» SUPPLIED ENTRIES:
+++++

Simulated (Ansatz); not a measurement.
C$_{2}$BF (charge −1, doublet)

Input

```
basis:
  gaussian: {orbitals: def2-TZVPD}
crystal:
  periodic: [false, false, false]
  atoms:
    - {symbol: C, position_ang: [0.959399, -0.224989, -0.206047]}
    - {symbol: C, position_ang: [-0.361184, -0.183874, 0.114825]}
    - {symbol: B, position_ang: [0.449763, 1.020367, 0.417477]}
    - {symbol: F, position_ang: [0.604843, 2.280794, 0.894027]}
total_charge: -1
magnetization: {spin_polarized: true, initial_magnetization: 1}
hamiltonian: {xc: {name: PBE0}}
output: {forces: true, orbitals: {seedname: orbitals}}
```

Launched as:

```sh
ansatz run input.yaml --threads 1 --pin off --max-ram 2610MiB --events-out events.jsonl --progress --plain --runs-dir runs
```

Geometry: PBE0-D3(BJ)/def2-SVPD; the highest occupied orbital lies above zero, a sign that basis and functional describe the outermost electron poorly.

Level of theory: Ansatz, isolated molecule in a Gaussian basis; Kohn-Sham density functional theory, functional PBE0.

+++++

» ASSIGNMENT: Return exactly, and only, the lines above starting at the line that contains "(charge −1, doublet)" and ending at the line that contains "Geometry: PBE0-D3(BJ)/def2-SVPD; the".

» SOLUTION:
C$_{2}$BF (charge −1, doublet)

Input

```
basis:
  gaussian: {orbitals: def2-TZVPD}
crystal:
  periodic: [false, false, false]
  atoms:
    - {symbol: C, position_ang: [0.959399, -0.224989, -0.206047]}
    - {symbol: C, position_ang: [-0.361184, -0.183874, 0.114825]}
    - {symbol: B, position_ang: [0.449763, 1.020367, 0.417477]}
    - {symbol: F, position_ang: [0.604843, 2.280794, 0.894027]}
total_charge: -1
magnetization: {spin_polarized: true, initial_magnetization: 1}
hamiltonian: {xc: {name: PBE0}}
output: {forces: true, orbitals: {seedname: orbitals}}
```

Launched as:

```sh
ansatz run input.yaml --threads 1 --pin off --max-ram 2610MiB --events-out events.jsonl --progress --plain --runs-dir runs
```

Geometry: PBE0-D3(BJ)/def2-SVPD; the highest occupied orbital lies above zero, a sign that basis and functional describe the outermost electron poorly.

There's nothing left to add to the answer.